Brief. Scan the records below for the line containing "moment | 3.42 D |" and the line containing "memory | 0.69 GiB |". Copy both, plus every line between, exactly.

= Beginning of Section =

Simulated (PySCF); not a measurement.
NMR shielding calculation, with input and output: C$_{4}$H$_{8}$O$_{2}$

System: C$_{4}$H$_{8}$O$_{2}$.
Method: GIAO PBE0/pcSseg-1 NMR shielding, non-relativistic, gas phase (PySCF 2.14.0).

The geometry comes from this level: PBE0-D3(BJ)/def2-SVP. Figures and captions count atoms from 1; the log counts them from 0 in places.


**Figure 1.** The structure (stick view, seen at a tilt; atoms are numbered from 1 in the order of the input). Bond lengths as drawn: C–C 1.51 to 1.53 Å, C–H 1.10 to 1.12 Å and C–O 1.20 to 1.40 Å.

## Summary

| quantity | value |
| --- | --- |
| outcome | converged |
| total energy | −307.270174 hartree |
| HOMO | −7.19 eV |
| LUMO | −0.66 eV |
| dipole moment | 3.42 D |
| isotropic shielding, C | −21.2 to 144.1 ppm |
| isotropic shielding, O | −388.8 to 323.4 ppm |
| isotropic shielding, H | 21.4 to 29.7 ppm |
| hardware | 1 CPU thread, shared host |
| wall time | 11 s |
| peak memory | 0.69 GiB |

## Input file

= End of Section =

Result.
| dipole moment | 3.42 D |
| isotropic shielding, C | −21.2 to 144.1 ppm |
| isotropic shielding, O | −388.8 to 323.4 ppm |
| isotropic shielding, H | 21.4 to 29.7 ppm |
| hardware | 1 CPU thread, shared host |
| wall time | 11 s |
| peak memory | 0.69 GiB |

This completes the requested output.